Segment Start: STUDY MATERIAL
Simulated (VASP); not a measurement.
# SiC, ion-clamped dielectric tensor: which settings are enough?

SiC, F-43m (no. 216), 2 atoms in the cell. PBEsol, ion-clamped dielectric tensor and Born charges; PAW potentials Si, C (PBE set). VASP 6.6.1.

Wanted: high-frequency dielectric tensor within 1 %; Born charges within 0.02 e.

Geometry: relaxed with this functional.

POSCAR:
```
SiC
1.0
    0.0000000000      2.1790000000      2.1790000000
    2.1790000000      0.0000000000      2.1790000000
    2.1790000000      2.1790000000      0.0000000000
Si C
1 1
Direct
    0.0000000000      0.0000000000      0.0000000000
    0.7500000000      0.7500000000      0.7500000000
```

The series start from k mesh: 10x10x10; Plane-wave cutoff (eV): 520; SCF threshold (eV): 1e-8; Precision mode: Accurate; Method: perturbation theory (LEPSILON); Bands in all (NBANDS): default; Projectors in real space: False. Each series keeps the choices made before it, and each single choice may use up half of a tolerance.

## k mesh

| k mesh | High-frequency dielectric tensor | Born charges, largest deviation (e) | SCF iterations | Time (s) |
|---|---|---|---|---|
Segment End: STUDY MATERIAL

**TASK ITEM**
Output only an exact transcription of the lines above from the one with "Geometry: relaxed with this functional." up to and including the one with "iterations | Time (s) |".

**ANSWER AREA**
Geometry: relaxed with this functional.

POSCAR:
```
SiC
1.0
    0.0000000000      2.1790000000      2.1790000000
    2.1790000000      0.0000000000      2.1790000000
    2.1790000000      2.1790000000      0.0000000000
Si C
1 1
Direct
    0.0000000000      0.0000000000      0.0000000000
    0.7500000000      0.7500000000      0.7500000000
```

The series start from k mesh: 10x10x10; Plane-wave cutoff (eV): 520; SCF threshold (eV): 1e-8; Precision mode: Accurate; Method: perturbation theory (LEPSILON); Bands in all (NBANDS): default; Projectors in real space: False. Each series keeps the choices made before it, and each single choice may use up half of a tolerance.

## k mesh

| k mesh | High-frequency dielectric tensor | Born charges, largest deviation (e) | SCF iterations | Time (s) |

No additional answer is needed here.